=== Begin Enclosure ===

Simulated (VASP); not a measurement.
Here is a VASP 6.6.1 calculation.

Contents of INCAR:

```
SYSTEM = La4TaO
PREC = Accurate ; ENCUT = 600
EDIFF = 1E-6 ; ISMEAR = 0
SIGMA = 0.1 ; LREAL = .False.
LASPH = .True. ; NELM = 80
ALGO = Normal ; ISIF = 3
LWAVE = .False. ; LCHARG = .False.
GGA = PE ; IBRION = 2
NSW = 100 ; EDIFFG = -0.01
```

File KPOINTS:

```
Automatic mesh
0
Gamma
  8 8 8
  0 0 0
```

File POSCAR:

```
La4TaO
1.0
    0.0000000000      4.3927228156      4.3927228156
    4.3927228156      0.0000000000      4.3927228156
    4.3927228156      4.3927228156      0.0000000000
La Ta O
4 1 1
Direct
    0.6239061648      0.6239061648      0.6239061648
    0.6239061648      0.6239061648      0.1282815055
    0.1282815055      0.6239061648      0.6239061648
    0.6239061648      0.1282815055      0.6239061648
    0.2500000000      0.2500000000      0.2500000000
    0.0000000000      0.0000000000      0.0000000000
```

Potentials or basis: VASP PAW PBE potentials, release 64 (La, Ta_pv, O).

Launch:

=== End Enclosure ===

Could you retype all of the material word for word?

Simulated (VASP); not a measurement.
Here is a VASP 6.6.1 calculation.

Contents of INCAR:

```
SYSTEM = La4TaO
PREC = Accurate ; ENCUT = 600
EDIFF = 1E-6 ; ISMEAR = 0
SIGMA = 0.1 ; LREAL = .False.
LASPH = .True. ; NELM = 80
ALGO = Normal ; ISIF = 3
LWAVE = .False. ; LCHARG = .False.
GGA = PE ; IBRION = 2
NSW = 100 ; EDIFFG = -0.01
```

File KPOINTS:

```
Automatic mesh
0
Gamma
  8 8 8
  0 0 0
```

File POSCAR:

```
La4TaO
1.0
    0.0000000000      4.3927228156      4.3927228156
    4.3927228156      0.0000000000      4.3927228156
    4.3927228156      4.3927228156      0.0000000000
La Ta O
4 1 1
Direct
    0.6239061648      0.6239061648      0.6239061648
    0.6239061648      0.6239061648      0.1282815055
    0.1282815055      0.6239061648      0.6239061648
    0.6239061648      0.1282815055      0.6239061648
    0.2500000000      0.2500000000      0.2500000000
    0.0000000000      0.0000000000      0.0000000000
```

Potentials or basis: VASP PAW PBE potentials, release 64 (La, Ta_pv, O).

Launch:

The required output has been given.